━━ PROVIDED DATA ━━

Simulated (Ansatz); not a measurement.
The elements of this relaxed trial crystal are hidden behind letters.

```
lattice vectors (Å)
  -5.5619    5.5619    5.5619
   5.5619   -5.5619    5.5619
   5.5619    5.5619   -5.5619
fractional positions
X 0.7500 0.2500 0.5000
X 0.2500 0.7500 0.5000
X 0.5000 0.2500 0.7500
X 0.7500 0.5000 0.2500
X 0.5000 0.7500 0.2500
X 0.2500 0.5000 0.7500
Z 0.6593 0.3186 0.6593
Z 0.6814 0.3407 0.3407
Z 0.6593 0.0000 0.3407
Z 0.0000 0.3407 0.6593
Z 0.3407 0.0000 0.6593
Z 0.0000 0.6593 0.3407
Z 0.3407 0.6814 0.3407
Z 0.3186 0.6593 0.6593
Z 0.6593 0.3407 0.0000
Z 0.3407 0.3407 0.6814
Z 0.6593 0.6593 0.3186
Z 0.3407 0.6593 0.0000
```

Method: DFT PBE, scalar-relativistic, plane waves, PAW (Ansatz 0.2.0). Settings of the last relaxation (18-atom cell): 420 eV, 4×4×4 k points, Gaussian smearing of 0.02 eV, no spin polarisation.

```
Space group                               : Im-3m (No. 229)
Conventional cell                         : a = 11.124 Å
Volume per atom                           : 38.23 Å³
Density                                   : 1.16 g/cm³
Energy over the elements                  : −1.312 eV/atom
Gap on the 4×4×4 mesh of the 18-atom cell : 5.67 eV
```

━━━

ACTIVITY - Output all of the records above exactly as they appear.

WRITTEN RESPONSE -
Simulated (Ansatz); not a measurement.
The elements of this relaxed trial crystal are hidden behind letters.

```
lattice vectors (Å)
  -5.5619    5.5619    5.5619
   5.5619   -5.5619    5.5619
   5.5619    5.5619   -5.5619
fractional positions
X 0.7500 0.2500 0.5000
X 0.2500 0.7500 0.5000
X 0.5000 0.2500 0.7500
X 0.7500 0.5000 0.2500
X 0.5000 0.7500 0.2500
X 0.2500 0.5000 0.7500
Z 0.6593 0.3186 0.6593
Z 0.6814 0.3407 0.3407
Z 0.6593 0.0000 0.3407
Z 0.0000 0.3407 0.6593
Z 0.3407 0.0000 0.6593
Z 0.0000 0.6593 0.3407
Z 0.3407 0.6814 0.3407
Z 0.3186 0.6593 0.6593
Z 0.6593 0.3407 0.0000
Z 0.3407 0.3407 0.6814
Z 0.6593 0.6593 0.3186
Z 0.3407 0.6593 0.0000
```

Method: DFT PBE, scalar-relativistic, plane waves, PAW (Ansatz 0.2.0). Settings of the last relaxation (18-atom cell): 420 eV, 4×4×4 k points, Gaussian smearing of 0.02 eV, no spin polarisation.

```
Space group                               : Im-3m (No. 229)
Conventional cell                         : a = 11.124 Å
Volume per atom                           : 38.23 Å³
Density                                   : 1.16 g/cm³
Energy over the elements                  : −1.312 eV/atom
Gap on the 4×4×4 mesh of the 18-atom cell : 5.67 eV
```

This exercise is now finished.